TASK ITEM = Go through the data from its first line and retype each line, stopping once the line containing "0.25 | +0.245 |" has been retyped.

INFORMATION PROVIDED =
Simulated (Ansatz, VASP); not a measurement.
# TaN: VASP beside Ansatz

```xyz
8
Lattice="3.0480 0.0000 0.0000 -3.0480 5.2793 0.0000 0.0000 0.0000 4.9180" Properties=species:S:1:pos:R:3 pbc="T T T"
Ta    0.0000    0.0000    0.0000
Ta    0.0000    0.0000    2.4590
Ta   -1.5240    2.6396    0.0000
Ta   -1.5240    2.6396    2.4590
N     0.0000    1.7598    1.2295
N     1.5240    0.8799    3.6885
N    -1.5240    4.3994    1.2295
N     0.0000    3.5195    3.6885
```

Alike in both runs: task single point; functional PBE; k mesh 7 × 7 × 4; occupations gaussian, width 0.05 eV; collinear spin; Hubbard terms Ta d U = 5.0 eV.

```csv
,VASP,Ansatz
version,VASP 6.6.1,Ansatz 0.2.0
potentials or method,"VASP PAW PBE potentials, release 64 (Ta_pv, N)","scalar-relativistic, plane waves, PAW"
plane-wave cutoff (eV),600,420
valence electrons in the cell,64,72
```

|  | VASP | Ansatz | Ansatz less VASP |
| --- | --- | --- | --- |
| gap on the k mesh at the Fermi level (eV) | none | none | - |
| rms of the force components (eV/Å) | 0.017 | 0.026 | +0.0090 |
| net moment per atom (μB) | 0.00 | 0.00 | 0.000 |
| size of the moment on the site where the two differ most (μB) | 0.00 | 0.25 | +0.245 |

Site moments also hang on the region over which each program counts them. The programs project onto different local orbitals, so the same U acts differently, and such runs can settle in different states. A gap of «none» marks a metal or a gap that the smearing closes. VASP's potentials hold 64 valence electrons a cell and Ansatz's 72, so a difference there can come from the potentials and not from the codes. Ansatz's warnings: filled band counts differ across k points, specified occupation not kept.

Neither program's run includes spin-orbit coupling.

WRITTEN RESPONSE =
Simulated (Ansatz, VASP); not a measurement.
# TaN: VASP beside Ansatz

```xyz
8
Lattice="3.0480 0.0000 0.0000 -3.0480 5.2793 0.0000 0.0000 0.0000 4.9180" Properties=species:S:1:pos:R:3 pbc="T T T"
Ta    0.0000    0.0000    0.0000
Ta    0.0000    0.0000    2.4590
Ta   -1.5240    2.6396    0.0000
Ta   -1.5240    2.6396    2.4590
N     0.0000    1.7598    1.2295
N     1.5240    0.8799    3.6885
N    -1.5240    4.3994    1.2295
N     0.0000    3.5195    3.6885
```

Alike in both runs: task single point; functional PBE; k mesh 7 × 7 × 4; occupations gaussian, width 0.05 eV; collinear spin; Hubbard terms Ta d U = 5.0 eV.

```csv
,VASP,Ansatz
version,VASP 6.6.1,Ansatz 0.2.0
potentials or method,"VASP PAW PBE potentials, release 64 (Ta_pv, N)","scalar-relativistic, plane waves, PAW"
plane-wave cutoff (eV),600,420
valence electrons in the cell,64,72
```

|  | VASP | Ansatz | Ansatz less VASP |
| --- | --- | --- | --- |
| gap on the k mesh at the Fermi level (eV) | none | none | - |
| rms of the force components (eV/Å) | 0.017 | 0.026 | +0.0090 |
| net moment per atom (μB) | 0.00 | 0.00 | 0.000 |
| size of the moment on the site where the two differ most (μB) | 0.00 | 0.25 | +0.245 |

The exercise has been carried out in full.